§ §
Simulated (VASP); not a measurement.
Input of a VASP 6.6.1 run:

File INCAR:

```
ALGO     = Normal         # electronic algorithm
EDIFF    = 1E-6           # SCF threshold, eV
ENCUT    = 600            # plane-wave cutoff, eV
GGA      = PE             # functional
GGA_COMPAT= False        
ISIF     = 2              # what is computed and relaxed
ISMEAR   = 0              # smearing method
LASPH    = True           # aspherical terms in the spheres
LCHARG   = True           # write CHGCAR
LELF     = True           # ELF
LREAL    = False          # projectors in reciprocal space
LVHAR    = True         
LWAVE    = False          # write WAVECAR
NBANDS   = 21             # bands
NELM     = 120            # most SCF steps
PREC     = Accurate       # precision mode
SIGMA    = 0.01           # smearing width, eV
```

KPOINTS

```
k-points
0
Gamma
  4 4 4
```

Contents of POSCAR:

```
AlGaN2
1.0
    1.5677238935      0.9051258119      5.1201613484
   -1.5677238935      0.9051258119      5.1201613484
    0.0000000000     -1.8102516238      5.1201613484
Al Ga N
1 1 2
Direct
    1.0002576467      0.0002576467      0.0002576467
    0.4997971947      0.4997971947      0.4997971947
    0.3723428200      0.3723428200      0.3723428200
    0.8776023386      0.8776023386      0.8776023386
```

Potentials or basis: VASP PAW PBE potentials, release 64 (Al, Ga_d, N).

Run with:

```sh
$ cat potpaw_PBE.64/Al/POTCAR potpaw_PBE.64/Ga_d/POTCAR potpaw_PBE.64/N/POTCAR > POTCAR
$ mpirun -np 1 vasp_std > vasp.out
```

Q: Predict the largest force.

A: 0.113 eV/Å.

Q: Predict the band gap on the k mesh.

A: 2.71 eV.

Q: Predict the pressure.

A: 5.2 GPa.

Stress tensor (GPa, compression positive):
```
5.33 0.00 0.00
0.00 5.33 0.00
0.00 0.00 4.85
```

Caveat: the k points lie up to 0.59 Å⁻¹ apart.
§ §

• **Assignment**
Your output should be an exact copy of the lines from the top of the listing above to the line with "Q: Predict the band gap on the k mesh.", both ends included.

• **Solution**
Simulated (VASP); not a measurement.
Input of a VASP 6.6.1 run:

File INCAR:

```
ALGO     = Normal         # electronic algorithm
EDIFF    = 1E-6           # SCF threshold, eV
ENCUT    = 600            # plane-wave cutoff, eV
GGA      = PE             # functional
GGA_COMPAT= False        
ISIF     = 2              # what is computed and relaxed
ISMEAR   = 0              # smearing method
LASPH    = True           # aspherical terms in the spheres
LCHARG   = True           # write CHGCAR
LELF     = True           # ELF
LREAL    = False          # projectors in reciprocal space
LVHAR    = True         
LWAVE    = False          # write WAVECAR
NBANDS   = 21             # bands
NELM     = 120            # most SCF steps
PREC     = Accurate       # precision mode
SIGMA    = 0.01           # smearing width, eV
```

KPOINTS

```
k-points
0
Gamma
  4 4 4
```

Contents of POSCAR:

```
AlGaN2
1.0
    1.5677238935      0.9051258119      5.1201613484
   -1.5677238935      0.9051258119      5.1201613484
    0.0000000000     -1.8102516238      5.1201613484
Al Ga N
1 1 2
Direct
    1.0002576467      0.0002576467      0.0002576467
    0.4997971947      0.4997971947      0.4997971947
    0.3723428200      0.3723428200      0.3723428200
    0.8776023386      0.8776023386      0.8776023386
```

Potentials or basis: VASP PAW PBE potentials, release 64 (Al, Ga_d, N).

Run with:

```sh
$ cat potpaw_PBE.64/Al/POTCAR potpaw_PBE.64/Ga_d/POTCAR potpaw_PBE.64/N/POTCAR > POTCAR
$ mpirun -np 1 vasp_std > vasp.out
```

Q: Predict the largest force.

A: 0.113 eV/Å.

Q: Predict the band gap on the k mesh.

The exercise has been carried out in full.